RECORD EXTRACTS:
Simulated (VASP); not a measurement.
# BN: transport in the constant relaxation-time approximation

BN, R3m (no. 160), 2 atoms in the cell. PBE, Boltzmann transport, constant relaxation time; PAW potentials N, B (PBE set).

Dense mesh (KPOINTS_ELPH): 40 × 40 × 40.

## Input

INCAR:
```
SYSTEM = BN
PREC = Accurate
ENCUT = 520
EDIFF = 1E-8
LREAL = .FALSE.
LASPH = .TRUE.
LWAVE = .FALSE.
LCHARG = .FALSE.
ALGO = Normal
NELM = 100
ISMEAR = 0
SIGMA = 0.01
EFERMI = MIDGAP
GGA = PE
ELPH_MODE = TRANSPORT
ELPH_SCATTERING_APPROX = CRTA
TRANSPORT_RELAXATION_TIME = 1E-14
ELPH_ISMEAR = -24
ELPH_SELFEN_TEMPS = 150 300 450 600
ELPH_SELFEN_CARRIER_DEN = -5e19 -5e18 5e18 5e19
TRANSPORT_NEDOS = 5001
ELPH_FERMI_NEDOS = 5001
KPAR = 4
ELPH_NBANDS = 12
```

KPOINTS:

REQUIRED ACTION:
Go back to the start of the listing above. Reproduce each line exactly, ending with the line that contains "BN, R3m (no.".

ANSWER AREA:
Simulated (VASP); not a measurement.
# BN: transport in the constant relaxation-time approximation

BN, R3m (no. 160), 2 atoms in the cell. PBE, Boltzmann transport, constant relaxation time; PAW potentials N, B (PBE set).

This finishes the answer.